DATA FOR REVIEW =>
===
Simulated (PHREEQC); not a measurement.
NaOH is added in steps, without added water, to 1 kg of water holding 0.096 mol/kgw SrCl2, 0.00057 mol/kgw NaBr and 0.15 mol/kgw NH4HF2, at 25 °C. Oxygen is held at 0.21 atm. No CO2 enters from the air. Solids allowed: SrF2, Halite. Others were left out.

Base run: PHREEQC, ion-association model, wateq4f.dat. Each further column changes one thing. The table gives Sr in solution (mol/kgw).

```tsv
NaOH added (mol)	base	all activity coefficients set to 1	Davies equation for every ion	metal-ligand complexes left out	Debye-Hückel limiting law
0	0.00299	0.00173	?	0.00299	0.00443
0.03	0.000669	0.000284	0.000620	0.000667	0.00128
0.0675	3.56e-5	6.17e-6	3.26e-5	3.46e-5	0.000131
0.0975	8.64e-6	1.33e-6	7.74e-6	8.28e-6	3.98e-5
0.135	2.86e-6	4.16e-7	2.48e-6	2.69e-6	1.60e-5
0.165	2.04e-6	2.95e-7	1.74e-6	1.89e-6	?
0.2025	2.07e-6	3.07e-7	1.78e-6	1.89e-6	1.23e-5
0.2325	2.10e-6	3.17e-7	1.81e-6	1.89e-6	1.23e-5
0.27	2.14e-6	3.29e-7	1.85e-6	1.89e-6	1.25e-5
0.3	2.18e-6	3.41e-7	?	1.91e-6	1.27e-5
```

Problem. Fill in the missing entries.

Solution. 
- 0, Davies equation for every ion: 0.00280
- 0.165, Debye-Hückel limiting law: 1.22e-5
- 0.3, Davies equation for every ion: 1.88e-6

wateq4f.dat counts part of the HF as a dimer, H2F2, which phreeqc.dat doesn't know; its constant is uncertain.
===

ASSIGNMENT => Above are the lines; repeat exactly the ones from the line containing "NaOH is added" down to the line containing "- 0.3, Davies equation for every ion: 1.88e-6", both inclusive.

EXERCISE RESPONSE =>
NaOH is added in steps, without added water, to 1 kg of water holding 0.096 mol/kgw SrCl2, 0.00057 mol/kgw NaBr and 0.15 mol/kgw NH4HF2, at 25 °C. Oxygen is held at 0.21 atm. No CO2 enters from the air. Solids allowed: SrF2, Halite. Others were left out.

Base run: PHREEQC, ion-association model, wateq4f.dat. Each further column changes one thing. The table gives Sr in solution (mol/kgw).

```tsv
NaOH added (mol)	base	all activity coefficients set to 1	Davies equation for every ion	metal-ligand complexes left out	Debye-Hückel limiting law
0	0.00299	0.00173	?	0.00299	0.00443
0.03	0.000669	0.000284	0.000620	0.000667	0.00128
0.0675	3.56e-5	6.17e-6	3.26e-5	3.46e-5	0.000131
0.0975	8.64e-6	1.33e-6	7.74e-6	8.28e-6	3.98e-5
0.135	2.86e-6	4.16e-7	2.48e-6	2.69e-6	1.60e-5
0.165	2.04e-6	2.95e-7	1.74e-6	1.89e-6	?
0.2025	2.07e-6	3.07e-7	1.78e-6	1.89e-6	1.23e-5
0.2325	2.10e-6	3.17e-7	1.81e-6	1.89e-6	1.23e-5
0.27	2.14e-6	3.29e-7	1.85e-6	1.89e-6	1.25e-5
0.3	2.18e-6	3.41e-7	?	1.91e-6	1.27e-5
```

Problem. Fill in the missing entries.

Solution. 
- 0, Davies equation for every ion: 0.00280
- 0.165, Debye-Hückel limiting law: 1.22e-5
- 0.3, Davies equation for every ion: 1.88e-6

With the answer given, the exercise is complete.